Work order | For this exercise, return exactly the lines of the material below that begin at the one with "(2) What do" and stop after the one with "(1) ΔE = (-626.43281)".

(Data begins)

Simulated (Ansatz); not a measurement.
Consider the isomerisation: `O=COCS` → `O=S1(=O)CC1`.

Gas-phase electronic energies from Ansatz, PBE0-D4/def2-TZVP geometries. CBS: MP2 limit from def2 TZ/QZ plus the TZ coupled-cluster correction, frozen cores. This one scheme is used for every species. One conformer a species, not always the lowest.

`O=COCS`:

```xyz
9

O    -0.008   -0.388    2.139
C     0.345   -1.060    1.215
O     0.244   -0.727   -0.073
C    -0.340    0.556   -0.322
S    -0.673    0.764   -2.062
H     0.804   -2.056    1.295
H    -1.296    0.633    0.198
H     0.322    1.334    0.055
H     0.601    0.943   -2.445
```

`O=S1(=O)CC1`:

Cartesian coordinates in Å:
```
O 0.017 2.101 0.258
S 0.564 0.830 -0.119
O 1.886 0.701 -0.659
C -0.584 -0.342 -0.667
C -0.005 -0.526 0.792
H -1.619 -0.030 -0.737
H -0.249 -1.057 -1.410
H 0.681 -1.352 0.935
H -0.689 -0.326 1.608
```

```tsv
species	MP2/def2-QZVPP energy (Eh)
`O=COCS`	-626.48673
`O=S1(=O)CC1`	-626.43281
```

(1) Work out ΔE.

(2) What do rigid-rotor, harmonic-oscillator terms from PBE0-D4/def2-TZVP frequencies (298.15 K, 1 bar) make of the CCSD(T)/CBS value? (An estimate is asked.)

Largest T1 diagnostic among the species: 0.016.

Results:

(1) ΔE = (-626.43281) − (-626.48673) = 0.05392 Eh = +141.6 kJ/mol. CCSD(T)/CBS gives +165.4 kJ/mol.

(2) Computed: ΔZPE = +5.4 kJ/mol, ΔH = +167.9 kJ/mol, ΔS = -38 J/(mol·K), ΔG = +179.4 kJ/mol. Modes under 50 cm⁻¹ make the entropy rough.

(Data ends)

Expected answer |
(2) What do rigid-rotor, harmonic-oscillator terms from PBE0-D4/def2-TZVP frequencies (298.15 K, 1 bar) make of the CCSD(T)/CBS value? (An estimate is asked.)

Largest T1 diagnostic among the species: 0.016.

Results:

(1) ΔE = (-626.43281) − (-626.48673) = 0.05392 Eh = +141.6 kJ/mol. CCSD(T)/CBS gives +165.4 kJ/mol.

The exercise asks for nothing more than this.